- **Exercise**:
From the first line to the last, transcribe the data exactly.

○ ○ ○

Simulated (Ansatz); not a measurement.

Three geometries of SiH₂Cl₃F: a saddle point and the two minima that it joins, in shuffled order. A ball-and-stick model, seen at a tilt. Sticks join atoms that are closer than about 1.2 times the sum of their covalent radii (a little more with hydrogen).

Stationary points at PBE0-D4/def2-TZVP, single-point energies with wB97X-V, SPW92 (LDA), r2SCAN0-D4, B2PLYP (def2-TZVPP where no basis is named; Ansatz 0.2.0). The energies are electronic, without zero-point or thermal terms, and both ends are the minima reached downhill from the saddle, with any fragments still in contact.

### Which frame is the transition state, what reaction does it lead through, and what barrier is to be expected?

○ ○ ○

- **Exercise response**:
Simulated (Ansatz); not a measurement.

Three geometries of SiH₂Cl₃F: a saddle point and the two minima that it joins, in shuffled order. A ball-and-stick model, seen at a tilt. Sticks join atoms that are closer than about 1.2 times the sum of their covalent radii (a little more with hydrogen).

Stationary points at PBE0-D4/def2-TZVP, single-point energies with wB97X-V, SPW92 (LDA), r2SCAN0-D4, B2PLYP (def2-TZVPP where no basis is named; Ansatz 0.2.0). The energies are electronic, without zero-point or thermal terms, and both ends are the minima reached downhill from the saddle, with any fragments still in contact.

### Which frame is the transition state, what reaction does it lead through, and what barrier is to be expected?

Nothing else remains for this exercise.